Data extract
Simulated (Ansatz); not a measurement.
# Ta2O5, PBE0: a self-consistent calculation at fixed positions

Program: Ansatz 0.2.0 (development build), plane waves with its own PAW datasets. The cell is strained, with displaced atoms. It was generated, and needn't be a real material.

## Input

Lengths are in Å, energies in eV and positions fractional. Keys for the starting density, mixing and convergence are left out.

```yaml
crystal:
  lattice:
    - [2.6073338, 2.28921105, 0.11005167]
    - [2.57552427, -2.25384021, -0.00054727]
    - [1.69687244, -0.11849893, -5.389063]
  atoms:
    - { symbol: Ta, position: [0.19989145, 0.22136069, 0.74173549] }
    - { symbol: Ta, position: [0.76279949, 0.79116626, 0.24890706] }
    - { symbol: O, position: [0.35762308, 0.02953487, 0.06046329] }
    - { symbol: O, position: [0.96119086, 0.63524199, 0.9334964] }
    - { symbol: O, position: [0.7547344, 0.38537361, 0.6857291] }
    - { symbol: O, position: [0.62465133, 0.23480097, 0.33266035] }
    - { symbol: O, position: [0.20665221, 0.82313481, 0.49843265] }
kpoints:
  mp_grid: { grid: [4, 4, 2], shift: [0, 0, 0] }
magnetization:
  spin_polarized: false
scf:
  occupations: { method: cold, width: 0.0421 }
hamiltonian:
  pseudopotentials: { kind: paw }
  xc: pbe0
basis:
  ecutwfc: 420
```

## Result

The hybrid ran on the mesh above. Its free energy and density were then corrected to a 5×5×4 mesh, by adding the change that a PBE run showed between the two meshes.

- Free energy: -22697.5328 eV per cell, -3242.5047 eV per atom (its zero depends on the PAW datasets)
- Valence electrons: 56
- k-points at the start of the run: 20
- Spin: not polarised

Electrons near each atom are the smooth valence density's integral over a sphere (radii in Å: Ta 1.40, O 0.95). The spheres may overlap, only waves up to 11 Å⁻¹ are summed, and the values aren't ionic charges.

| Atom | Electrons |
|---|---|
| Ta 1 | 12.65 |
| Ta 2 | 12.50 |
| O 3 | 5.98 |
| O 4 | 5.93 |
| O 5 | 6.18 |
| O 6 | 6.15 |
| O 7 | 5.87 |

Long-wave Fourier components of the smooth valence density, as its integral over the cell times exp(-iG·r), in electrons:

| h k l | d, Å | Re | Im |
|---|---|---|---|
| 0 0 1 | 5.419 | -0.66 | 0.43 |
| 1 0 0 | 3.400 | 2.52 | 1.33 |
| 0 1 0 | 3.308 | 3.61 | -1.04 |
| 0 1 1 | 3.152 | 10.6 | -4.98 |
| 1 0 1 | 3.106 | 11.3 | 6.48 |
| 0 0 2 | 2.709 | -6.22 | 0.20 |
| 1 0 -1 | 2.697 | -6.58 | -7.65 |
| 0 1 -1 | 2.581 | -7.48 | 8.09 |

Requirement
Give back the records above exactly, limited to the lines between the one holding "- Free energy: -22697.5328" and the one holding "Electrons near each", inclusive.

Response box
- Free energy: -22697.5328 eV per cell, -3242.5047 eV per atom (its zero depends on the PAW datasets)
- Valence electrons: 56
- k-points at the start of the run: 20
- Spin: not polarised

Electrons near each atom are the smooth valence density's integral over a sphere (radii in Å: Ta 1.40, O 0.95). The spheres may overlap, only waves up to 11 Å⁻¹ are summed, and the values aren't ionic charges.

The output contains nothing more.